■ WORK REQUEST ■
Print the listing exactly, but only as far as the line containing "-1.2 | – | metal |". The first line and that line are both included.

■ STORED DATA ■
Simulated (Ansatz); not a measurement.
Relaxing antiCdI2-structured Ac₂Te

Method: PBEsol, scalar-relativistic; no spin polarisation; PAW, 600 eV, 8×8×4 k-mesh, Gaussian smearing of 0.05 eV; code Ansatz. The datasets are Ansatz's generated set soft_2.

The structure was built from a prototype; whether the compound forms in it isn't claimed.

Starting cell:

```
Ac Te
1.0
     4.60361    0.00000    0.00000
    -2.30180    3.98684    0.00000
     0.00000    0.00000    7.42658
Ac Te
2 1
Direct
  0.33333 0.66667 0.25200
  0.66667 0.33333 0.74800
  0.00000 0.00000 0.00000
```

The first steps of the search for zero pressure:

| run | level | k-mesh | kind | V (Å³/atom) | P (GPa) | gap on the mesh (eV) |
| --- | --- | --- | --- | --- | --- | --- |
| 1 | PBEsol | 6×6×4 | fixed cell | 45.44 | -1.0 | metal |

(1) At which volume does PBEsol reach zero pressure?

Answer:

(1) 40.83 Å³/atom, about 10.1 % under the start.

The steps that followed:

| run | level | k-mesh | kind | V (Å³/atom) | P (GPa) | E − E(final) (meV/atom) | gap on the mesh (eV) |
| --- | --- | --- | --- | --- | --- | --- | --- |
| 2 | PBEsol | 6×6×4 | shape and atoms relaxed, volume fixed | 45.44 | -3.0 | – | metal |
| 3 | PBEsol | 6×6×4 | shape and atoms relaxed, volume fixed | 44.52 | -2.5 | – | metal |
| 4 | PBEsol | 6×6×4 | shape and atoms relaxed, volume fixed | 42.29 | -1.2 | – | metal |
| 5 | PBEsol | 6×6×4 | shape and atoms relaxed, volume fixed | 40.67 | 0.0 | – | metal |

■ ANSWER BOX ■
Simulated (Ansatz); not a measurement.
Relaxing antiCdI2-structured Ac₂Te

Method: PBEsol, scalar-relativistic; no spin polarisation; PAW, 600 eV, 8×8×4 k-mesh, Gaussian smearing of 0.05 eV; code Ansatz. The datasets are Ansatz's generated set soft_2.

The structure was built from a prototype; whether the compound forms in it isn't claimed.

Starting cell:

```
Ac Te
1.0
     4.60361    0.00000    0.00000
    -2.30180    3.98684    0.00000
     0.00000    0.00000    7.42658
Ac Te
2 1
Direct
  0.33333 0.66667 0.25200
  0.66667 0.33333 0.74800
  0.00000 0.00000 0.00000
```

The first steps of the search for zero pressure:

| run | level | k-mesh | kind | V (Å³/atom) | P (GPa) | gap on the mesh (eV) |
| --- | --- | --- | --- | --- | --- | --- |
| 1 | PBEsol | 6×6×4 | fixed cell | 45.44 | -1.0 | metal |

(1) At which volume does PBEsol reach zero pressure?

Answer:

(1) 40.83 Å³/atom, about 10.1 % under the start.

The steps that followed:

| run | level | k-mesh | kind | V (Å³/atom) | P (GPa) | E − E(final) (meV/atom) | gap on the mesh (eV) |
| --- | --- | --- | --- | --- | --- | --- | --- |
| 2 | PBEsol | 6×6×4 | shape and atoms relaxed, volume fixed | 45.44 | -3.0 | – | metal |
| 3 | PBEsol | 6×6×4 | shape and atoms relaxed, volume fixed | 44.52 | -2.5 | – | metal |
| 4 | PBEsol | 6×6×4 | shape and atoms relaxed, volume fixed | 42.29 | -1.2 | – | metal |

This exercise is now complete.